*Work request:* Output, word for word, every line from the start of the listing down to and including the line that contains "0.8622 | 21.8 |"; include nothing else.

*Listed entries:*
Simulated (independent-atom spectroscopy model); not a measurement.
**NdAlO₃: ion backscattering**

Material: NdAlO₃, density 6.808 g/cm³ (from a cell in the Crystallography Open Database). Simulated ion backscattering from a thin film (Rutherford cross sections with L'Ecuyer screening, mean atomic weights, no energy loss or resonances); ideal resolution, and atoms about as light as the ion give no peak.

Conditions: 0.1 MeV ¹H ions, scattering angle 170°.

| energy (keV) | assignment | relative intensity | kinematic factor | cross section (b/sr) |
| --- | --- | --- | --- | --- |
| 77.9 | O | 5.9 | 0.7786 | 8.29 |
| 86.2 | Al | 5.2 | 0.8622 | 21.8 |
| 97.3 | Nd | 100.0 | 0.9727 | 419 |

*Response area:*
Simulated (independent-atom spectroscopy model); not a measurement.
**NdAlO₃: ion backscattering**

Material: NdAlO₃, density 6.808 g/cm³ (from a cell in the Crystallography Open Database). Simulated ion backscattering from a thin film (Rutherford cross sections with L'Ecuyer screening, mean atomic weights, no energy loss or resonances); ideal resolution, and atoms about as light as the ion give no peak.

Conditions: 0.1 MeV ¹H ions, scattering angle 170°.

| energy (keV) | assignment | relative intensity | kinematic factor | cross section (b/sr) |
| --- | --- | --- | --- | --- |
| 77.9 | O | 5.9 | 0.7786 | 8.29 |
| 86.2 | Al | 5.2 | 0.8622 | 21.8 |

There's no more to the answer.